> **Exercise**
All of the data below is to be output exactly as written.

:::

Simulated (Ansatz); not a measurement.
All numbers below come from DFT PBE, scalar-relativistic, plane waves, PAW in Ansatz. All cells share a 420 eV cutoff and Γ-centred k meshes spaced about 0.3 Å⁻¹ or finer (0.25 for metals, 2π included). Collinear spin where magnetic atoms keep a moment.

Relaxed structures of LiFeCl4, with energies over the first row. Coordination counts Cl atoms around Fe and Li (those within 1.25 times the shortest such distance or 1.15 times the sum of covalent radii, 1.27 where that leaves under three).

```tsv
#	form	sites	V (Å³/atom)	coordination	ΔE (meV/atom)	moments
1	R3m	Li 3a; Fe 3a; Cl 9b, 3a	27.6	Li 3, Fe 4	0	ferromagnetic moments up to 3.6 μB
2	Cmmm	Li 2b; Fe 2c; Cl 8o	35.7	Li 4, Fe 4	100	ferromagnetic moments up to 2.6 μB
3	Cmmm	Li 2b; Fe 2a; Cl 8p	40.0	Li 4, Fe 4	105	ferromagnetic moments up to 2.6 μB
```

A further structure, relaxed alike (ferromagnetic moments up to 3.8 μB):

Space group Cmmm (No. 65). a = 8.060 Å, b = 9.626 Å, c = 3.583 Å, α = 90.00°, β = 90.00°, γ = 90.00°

:::

> **Answer area**
Simulated (Ansatz); not a measurement.
All numbers below come from DFT PBE, scalar-relativistic, plane waves, PAW in Ansatz. All cells share a 420 eV cutoff and Γ-centred k meshes spaced about 0.3 Å⁻¹ or finer (0.25 for metals, 2π included). Collinear spin where magnetic atoms keep a moment.

Relaxed structures of LiFeCl4, with energies over the first row. Coordination counts Cl atoms around Fe and Li (those within 1.25 times the shortest such distance or 1.15 times the sum of covalent radii, 1.27 where that leaves under three).

```tsv
#	form	sites	V (Å³/atom)	coordination	ΔE (meV/atom)	moments
1	R3m	Li 3a; Fe 3a; Cl 9b, 3a	27.6	Li 3, Fe 4	0	ferromagnetic moments up to 3.6 μB
2	Cmmm	Li 2b; Fe 2c; Cl 8o	35.7	Li 4, Fe 4	100	ferromagnetic moments up to 2.6 μB
3	Cmmm	Li 2b; Fe 2a; Cl 8p	40.0	Li 4, Fe 4	105	ferromagnetic moments up to 2.6 μB
```

A further structure, relaxed alike (ferromagnetic moments up to 3.8 μB):

Space group Cmmm (No. 65). a = 8.060 Å, b = 9.626 Å, c = 3.583 Å, α = 90.00°, β = 90.00°, γ = 90.00°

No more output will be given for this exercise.